For this exercise, return exactly the lines of the material below that begin at the one with "What do zero-point" and stop after the one with "What range do".

'''
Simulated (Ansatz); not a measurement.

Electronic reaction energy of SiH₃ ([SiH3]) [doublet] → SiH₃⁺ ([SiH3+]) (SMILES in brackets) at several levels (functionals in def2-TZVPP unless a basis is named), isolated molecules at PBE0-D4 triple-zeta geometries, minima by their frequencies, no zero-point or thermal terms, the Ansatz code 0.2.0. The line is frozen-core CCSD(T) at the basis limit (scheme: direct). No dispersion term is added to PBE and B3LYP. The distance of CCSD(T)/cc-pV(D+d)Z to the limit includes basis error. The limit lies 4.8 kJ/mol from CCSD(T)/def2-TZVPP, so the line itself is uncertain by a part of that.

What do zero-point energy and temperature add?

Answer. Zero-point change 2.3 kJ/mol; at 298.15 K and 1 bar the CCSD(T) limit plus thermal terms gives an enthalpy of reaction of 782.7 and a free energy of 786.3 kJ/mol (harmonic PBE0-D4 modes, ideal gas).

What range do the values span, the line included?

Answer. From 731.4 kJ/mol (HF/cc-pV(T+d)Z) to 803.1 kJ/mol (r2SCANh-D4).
'''

▸ ANSWER AREA
What do zero-point energy and temperature add?

Answer. Zero-point change 2.3 kJ/mol; at 298.15 K and 1 bar the CCSD(T) limit plus thermal terms gives an enthalpy of reaction of 782.7 and a free energy of 786.3 kJ/mol (harmonic PBE0-D4 modes, ideal gas).

What range do the values span, the line included?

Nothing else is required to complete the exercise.